═════ Given entries ═════

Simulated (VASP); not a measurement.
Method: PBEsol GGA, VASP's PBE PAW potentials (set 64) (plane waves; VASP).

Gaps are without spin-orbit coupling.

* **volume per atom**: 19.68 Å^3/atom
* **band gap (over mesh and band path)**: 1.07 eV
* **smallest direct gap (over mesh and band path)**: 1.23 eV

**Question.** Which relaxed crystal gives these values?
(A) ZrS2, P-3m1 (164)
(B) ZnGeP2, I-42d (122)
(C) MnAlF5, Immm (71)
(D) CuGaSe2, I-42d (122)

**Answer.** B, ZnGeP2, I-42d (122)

═════

**Work order**
Only the lines from the first line of the records through the one containing "(D) CuGaSe2, I-42d (122)" should be reproduced, exactly, with both of them included.

**Answer area**
Simulated (VASP); not a measurement.
Method: PBEsol GGA, VASP's PBE PAW potentials (set 64) (plane waves; VASP).

Gaps are without spin-orbit coupling.

* **volume per atom**: 19.68 Å^3/atom
* **band gap (over mesh and band path)**: 1.07 eV
* **smallest direct gap (over mesh and band path)**: 1.23 eV

**Question.** Which relaxed crystal gives these values?
(A) ZrS2, P-3m1 (164)
(B) ZnGeP2, I-42d (122)
(C) MnAlF5, Immm (71)
(D) CuGaSe2, I-42d (122)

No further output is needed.